▶ DATA TO EXAMINE
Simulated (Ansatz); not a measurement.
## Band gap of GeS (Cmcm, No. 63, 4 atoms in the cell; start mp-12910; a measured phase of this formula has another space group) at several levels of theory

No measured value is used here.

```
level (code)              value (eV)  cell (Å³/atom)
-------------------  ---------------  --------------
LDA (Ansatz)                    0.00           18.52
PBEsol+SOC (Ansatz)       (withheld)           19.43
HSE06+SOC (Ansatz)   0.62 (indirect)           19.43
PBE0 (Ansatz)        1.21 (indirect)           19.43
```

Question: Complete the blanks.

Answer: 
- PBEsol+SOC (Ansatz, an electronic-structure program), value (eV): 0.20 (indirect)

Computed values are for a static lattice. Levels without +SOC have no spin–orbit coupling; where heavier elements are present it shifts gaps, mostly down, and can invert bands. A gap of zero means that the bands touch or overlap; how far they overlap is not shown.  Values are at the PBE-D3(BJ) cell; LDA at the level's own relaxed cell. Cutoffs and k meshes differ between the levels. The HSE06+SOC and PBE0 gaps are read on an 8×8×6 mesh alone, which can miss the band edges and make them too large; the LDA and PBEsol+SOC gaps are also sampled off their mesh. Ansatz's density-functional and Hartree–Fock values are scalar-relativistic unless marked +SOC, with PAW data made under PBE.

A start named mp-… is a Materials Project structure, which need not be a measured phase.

▶ ACTIVITY
All of the entries above should be written out again exactly.

▶ ANSWER SPACE
Simulated (Ansatz); not a measurement.
## Band gap of GeS (Cmcm, No. 63, 4 atoms in the cell; start mp-12910; a measured phase of this formula has another space group) at several levels of theory

No measured value is used here.

```
level (code)              value (eV)  cell (Å³/atom)
-------------------  ---------------  --------------
LDA (Ansatz)                    0.00           18.52
PBEsol+SOC (Ansatz)       (withheld)           19.43
HSE06+SOC (Ansatz)   0.62 (indirect)           19.43
PBE0 (Ansatz)        1.21 (indirect)           19.43
```

Question: Complete the blanks.

Answer: 
- PBEsol+SOC (Ansatz, an electronic-structure program), value (eV): 0.20 (indirect)

Computed values are for a static lattice. Levels without +SOC have no spin–orbit coupling; where heavier elements are present it shifts gaps, mostly down, and can invert bands. A gap of zero means that the bands touch or overlap; how far they overlap is not shown.  Values are at the PBE-D3(BJ) cell; LDA at the level's own relaxed cell. Cutoffs and k meshes differ between the levels. The HSE06+SOC and PBE0 gaps are read on an 8×8×6 mesh alone, which can miss the band edges and make them too large; the LDA and PBEsol+SOC gaps are also sampled off their mesh. Ansatz's density-functional and Hartree–Fock values are scalar-relativistic unless marked +SOC, with PAW data made under PBE.

A start named mp-… is a Materials Project structure, which need not be a measured phase.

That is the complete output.